* _Activity_
For the entries below, the result should be an exact transcription of the lines from the one with "BN in the hexagonal" up to and including the one with "Down c the outline", and only those.

* _Available data_
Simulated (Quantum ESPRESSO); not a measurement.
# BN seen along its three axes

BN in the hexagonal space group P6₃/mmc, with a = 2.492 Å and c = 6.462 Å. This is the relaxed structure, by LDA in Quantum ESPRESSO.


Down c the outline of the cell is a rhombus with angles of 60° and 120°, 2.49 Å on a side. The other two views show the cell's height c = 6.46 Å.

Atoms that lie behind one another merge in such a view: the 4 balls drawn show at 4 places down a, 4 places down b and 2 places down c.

* _Written solution_
BN in the hexagonal space group P6₃/mmc, with a = 2.492 Å and c = 6.462 Å. This is the relaxed structure, by LDA in Quantum ESPRESSO.


Down c the outline of the cell is a rhombus with angles of 60° and 120°, 2.49 Å on a side. The other two views show the cell's height c = 6.46 Å.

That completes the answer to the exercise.